> [Work order] Up to and including the line with "PBE's pressure lies", please set down the entries below exactly, starting from the first line.

> [Supplied entries]
----------------------------------------
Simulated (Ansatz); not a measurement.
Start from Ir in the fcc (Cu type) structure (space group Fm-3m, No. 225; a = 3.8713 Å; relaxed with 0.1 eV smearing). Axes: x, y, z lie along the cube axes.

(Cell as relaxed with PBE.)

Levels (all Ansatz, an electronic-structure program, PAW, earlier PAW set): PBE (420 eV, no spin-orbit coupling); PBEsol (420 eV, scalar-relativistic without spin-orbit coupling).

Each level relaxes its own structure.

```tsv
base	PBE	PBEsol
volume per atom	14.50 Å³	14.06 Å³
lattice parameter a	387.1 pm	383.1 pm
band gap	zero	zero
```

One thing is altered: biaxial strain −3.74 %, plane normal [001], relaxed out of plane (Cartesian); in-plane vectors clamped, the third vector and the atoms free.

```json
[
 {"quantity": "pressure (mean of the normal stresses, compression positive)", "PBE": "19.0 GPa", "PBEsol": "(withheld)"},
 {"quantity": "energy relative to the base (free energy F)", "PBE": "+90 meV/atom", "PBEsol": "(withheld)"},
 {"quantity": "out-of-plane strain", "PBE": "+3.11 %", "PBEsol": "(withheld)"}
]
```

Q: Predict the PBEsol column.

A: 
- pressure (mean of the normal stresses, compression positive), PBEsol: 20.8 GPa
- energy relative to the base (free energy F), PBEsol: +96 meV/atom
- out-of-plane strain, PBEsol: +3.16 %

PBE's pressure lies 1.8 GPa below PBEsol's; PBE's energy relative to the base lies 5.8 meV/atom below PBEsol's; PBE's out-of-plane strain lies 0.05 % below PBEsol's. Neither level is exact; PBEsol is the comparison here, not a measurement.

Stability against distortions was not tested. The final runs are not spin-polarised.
----------------------------------------

> [Expected answer]
Simulated (Ansatz); not a measurement.
Start from Ir in the fcc (Cu type) structure (space group Fm-3m, No. 225; a = 3.8713 Å; relaxed with 0.1 eV smearing). Axes: x, y, z lie along the cube axes.

(Cell as relaxed with PBE.)

Levels (all Ansatz, an electronic-structure program, PAW, earlier PAW set): PBE (420 eV, no spin-orbit coupling); PBEsol (420 eV, scalar-relativistic without spin-orbit coupling).

Each level relaxes its own structure.

```tsv
base	PBE	PBEsol
volume per atom	14.50 Å³	14.06 Å³
lattice parameter a	387.1 pm	383.1 pm
band gap	zero	zero
```

One thing is altered: biaxial strain −3.74 %, plane normal [001], relaxed out of plane (Cartesian); in-plane vectors clamped, the third vector and the atoms free.

```json
[
 {"quantity": "pressure (mean of the normal stresses, compression positive)", "PBE": "19.0 GPa", "PBEsol": "(withheld)"},
 {"quantity": "energy relative to the base (free energy F)", "PBE": "+90 meV/atom", "PBEsol": "(withheld)"},
 {"quantity": "out-of-plane strain", "PBE": "+3.11 %", "PBEsol": "(withheld)"}
]
```

Q: Predict the PBEsol column.

A: 
- pressure (mean of the normal stresses, compression positive), PBEsol: 20.8 GPa
- energy relative to the base (free energy F), PBEsol: +96 meV/atom
- out-of-plane strain, PBEsol: +3.16 %

PBE's pressure lies 1.8 GPa below PBEsol's; PBE's energy relative to the base lies 5.8 meV/atom below PBEsol's; PBE's out-of-plane strain lies 0.05 % below PBEsol's. Neither level is exact; PBEsol is the comparison here, not a measurement.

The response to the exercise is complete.